TASK ITEM ::
Your task is to write out exactly the lines of the listing below, from the first down to the line that holds "Q: What went wrong?".

STORED DATA ::
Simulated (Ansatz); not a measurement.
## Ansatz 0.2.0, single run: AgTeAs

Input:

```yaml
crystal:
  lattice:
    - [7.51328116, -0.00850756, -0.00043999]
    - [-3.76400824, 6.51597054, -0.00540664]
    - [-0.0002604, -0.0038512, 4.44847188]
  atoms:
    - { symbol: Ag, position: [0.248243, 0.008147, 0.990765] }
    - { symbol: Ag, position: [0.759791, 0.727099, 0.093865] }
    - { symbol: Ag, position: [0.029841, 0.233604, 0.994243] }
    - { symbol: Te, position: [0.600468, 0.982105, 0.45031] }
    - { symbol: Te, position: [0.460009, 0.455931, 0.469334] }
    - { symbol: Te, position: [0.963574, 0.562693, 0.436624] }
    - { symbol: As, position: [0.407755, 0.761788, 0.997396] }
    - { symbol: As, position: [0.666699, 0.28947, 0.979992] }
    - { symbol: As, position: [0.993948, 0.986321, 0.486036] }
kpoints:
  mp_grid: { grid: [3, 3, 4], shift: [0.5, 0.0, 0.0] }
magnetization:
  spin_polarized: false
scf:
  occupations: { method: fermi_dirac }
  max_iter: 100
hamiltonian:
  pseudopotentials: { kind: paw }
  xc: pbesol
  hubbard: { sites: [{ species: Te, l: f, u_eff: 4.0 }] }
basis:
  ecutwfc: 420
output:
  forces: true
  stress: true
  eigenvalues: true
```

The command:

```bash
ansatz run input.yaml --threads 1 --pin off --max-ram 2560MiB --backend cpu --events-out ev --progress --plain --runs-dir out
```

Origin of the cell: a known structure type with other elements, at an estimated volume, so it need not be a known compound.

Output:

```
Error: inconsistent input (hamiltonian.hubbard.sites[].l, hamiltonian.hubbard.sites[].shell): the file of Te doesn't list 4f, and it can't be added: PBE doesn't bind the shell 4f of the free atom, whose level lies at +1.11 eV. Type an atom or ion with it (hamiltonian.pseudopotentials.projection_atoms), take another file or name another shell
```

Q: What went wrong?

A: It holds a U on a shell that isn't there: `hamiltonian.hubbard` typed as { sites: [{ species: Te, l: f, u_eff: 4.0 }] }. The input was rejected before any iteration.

TASK SOLUTION ::
Simulated (Ansatz); not a measurement.
## Ansatz 0.2.0, single run: AgTeAs

Input:

```yaml
crystal:
  lattice:
    - [7.51328116, -0.00850756, -0.00043999]
    - [-3.76400824, 6.51597054, -0.00540664]
    - [-0.0002604, -0.0038512, 4.44847188]
  atoms:
    - { symbol: Ag, position: [0.248243, 0.008147, 0.990765] }
    - { symbol: Ag, position: [0.759791, 0.727099, 0.093865] }
    - { symbol: Ag, position: [0.029841, 0.233604, 0.994243] }
    - { symbol: Te, position: [0.600468, 0.982105, 0.45031] }
    - { symbol: Te, position: [0.460009, 0.455931, 0.469334] }
    - { symbol: Te, position: [0.963574, 0.562693, 0.436624] }
    - { symbol: As, position: [0.407755, 0.761788, 0.997396] }
    - { symbol: As, position: [0.666699, 0.28947, 0.979992] }
    - { symbol: As, position: [0.993948, 0.986321, 0.486036] }
kpoints:
  mp_grid: { grid: [3, 3, 4], shift: [0.5, 0.0, 0.0] }
magnetization:
  spin_polarized: false
scf:
  occupations: { method: fermi_dirac }
  max_iter: 100
hamiltonian:
  pseudopotentials: { kind: paw }
  xc: pbesol
  hubbard: { sites: [{ species: Te, l: f, u_eff: 4.0 }] }
basis:
  ecutwfc: 420
output:
  forces: true
  stress: true
  eigenvalues: true
```

The command:

```bash
ansatz run input.yaml --threads 1 --pin off --max-ram 2560MiB --backend cpu --events-out ev --progress --plain --runs-dir out
```

Origin of the cell: a known structure type with other elements, at an estimated volume, so it need not be a known compound.

Output:

```
Error: inconsistent input (hamiltonian.hubbard.sites[].l, hamiltonian.hubbard.sites[].shell): the file of Te doesn't list 4f, and it can't be added: PBE doesn't bind the shell 4f of the free atom, whose level lies at +1.11 eV. Type an atom or ion with it (hamiltonian.pseudopotentials.projection_atoms), take another file or name another shell
```

Q: What went wrong?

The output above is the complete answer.